- [Work order] Go through the lines below and transcribe each one exactly.

- [Data section]

=====

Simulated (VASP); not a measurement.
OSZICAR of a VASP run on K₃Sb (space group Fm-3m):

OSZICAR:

=====

- [Task output]
Simulated (VASP); not a measurement.
OSZICAR of a VASP run on K₃Sb (space group Fm-3m):

OSZICAR:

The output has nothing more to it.